### Task item
Starting with the opening line of the material, restate every line word for word, and end on the line containing "Ansatz 0.2.0; Kohn-Sham".

════════════════

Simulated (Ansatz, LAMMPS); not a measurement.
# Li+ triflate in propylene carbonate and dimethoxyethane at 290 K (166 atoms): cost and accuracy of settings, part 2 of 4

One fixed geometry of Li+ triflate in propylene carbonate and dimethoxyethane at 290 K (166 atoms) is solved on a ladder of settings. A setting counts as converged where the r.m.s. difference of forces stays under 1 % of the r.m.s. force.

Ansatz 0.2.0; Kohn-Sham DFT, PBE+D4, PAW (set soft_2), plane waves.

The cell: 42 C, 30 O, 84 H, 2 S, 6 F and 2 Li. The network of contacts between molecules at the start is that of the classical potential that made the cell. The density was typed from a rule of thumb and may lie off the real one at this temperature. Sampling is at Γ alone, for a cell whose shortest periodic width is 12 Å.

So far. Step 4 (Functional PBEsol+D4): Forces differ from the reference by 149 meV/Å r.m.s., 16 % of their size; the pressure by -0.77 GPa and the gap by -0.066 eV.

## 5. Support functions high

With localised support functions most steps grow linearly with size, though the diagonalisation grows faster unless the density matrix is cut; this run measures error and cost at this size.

════════════════

### Reply
Simulated (Ansatz, LAMMPS); not a measurement.
# Li+ triflate in propylene carbonate and dimethoxyethane at 290 K (166 atoms): cost and accuracy of settings, part 2 of 4

One fixed geometry of Li+ triflate in propylene carbonate and dimethoxyethane at 290 K (166 atoms) is solved on a ladder of settings. A setting counts as converged where the r.m.s. difference of forces stays under 1 % of the r.m.s. force.

Ansatz 0.2.0; Kohn-Sham DFT, PBE+D4, PAW (set soft_2), plane waves.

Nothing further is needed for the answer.